- **ACTION ITEM**: Repeat exactly, and only, the lines of the entries below from the one with "Note: the relaxation" through the one with "Computed values are for the static lattice.", both ends included.

= = = = = = =

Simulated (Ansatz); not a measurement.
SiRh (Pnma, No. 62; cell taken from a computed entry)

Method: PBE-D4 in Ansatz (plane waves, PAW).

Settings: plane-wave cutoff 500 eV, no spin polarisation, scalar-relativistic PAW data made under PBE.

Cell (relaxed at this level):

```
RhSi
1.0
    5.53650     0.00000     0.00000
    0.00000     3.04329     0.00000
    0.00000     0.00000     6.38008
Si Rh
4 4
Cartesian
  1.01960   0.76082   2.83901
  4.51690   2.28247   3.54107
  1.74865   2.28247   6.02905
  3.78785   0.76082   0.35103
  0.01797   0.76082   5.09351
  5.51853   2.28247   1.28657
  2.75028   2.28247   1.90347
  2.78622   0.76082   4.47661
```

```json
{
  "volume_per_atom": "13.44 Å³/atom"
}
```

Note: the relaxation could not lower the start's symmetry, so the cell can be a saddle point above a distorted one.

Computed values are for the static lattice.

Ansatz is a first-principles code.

= = = = = = =

- **REPLY**:
Note: the relaxation could not lower the start's symmetry, so the cell can be a saddle point above a distorted one.

Computed values are for the static lattice.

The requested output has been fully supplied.